[Dataset entries Boundary: Start]

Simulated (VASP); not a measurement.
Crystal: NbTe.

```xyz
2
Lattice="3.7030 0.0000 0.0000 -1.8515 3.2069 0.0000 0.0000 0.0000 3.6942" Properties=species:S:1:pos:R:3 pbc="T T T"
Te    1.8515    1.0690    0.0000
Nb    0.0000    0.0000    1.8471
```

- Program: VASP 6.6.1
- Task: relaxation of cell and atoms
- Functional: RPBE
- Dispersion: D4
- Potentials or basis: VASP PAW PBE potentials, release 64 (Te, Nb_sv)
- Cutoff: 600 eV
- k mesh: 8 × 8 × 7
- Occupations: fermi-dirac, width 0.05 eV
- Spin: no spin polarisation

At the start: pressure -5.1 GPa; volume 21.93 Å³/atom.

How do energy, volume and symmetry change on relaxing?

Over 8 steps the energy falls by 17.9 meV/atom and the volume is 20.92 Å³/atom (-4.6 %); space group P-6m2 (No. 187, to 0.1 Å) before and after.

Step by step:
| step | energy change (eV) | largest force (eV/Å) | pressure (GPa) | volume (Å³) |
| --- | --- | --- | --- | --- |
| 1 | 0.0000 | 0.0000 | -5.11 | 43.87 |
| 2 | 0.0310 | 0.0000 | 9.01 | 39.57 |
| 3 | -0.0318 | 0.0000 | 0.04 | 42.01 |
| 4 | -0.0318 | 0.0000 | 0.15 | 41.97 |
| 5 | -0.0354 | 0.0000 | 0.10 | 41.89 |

[Dataset entries Boundary: End]

_Requirement_
I'd like the material repeated word for word, please.

_Task answer_
Simulated (VASP); not a measurement.
Crystal: NbTe.

```xyz
2
Lattice="3.7030 0.0000 0.0000 -1.8515 3.2069 0.0000 0.0000 0.0000 3.6942" Properties=species:S:1:pos:R:3 pbc="T T T"
Te    1.8515    1.0690    0.0000
Nb    0.0000    0.0000    1.8471
```

- Program: VASP 6.6.1
- Task: relaxation of cell and atoms
- Functional: RPBE
- Dispersion: D4
- Potentials or basis: VASP PAW PBE potentials, release 64 (Te, Nb_sv)
- Cutoff: 600 eV
- k mesh: 8 × 8 × 7
- Occupations: fermi-dirac, width 0.05 eV
- Spin: no spin polarisation

At the start: pressure -5.1 GPa; volume 21.93 Å³/atom.

How do energy, volume and symmetry change on relaxing?

Over 8 steps the energy falls by 17.9 meV/atom and the volume is 20.92 Å³/atom (-4.6 %); space group P-6m2 (No. 187, to 0.1 Å) before and after.

Step by step:
| step | energy change (eV) | largest force (eV/Å) | pressure (GPa) | volume (Å³) |
| --- | --- | --- | --- | --- |
| 1 | 0.0000 | 0.0000 | -5.11 | 43.87 |
| 2 | 0.0310 | 0.0000 | 9.01 | 39.57 |
| 3 | -0.0318 | 0.0000 | 0.04 | 42.01 |
| 4 | -0.0318 | 0.0000 | 0.15 | 41.97 |
| 5 | -0.0354 | 0.0000 | 0.10 | 41.89 |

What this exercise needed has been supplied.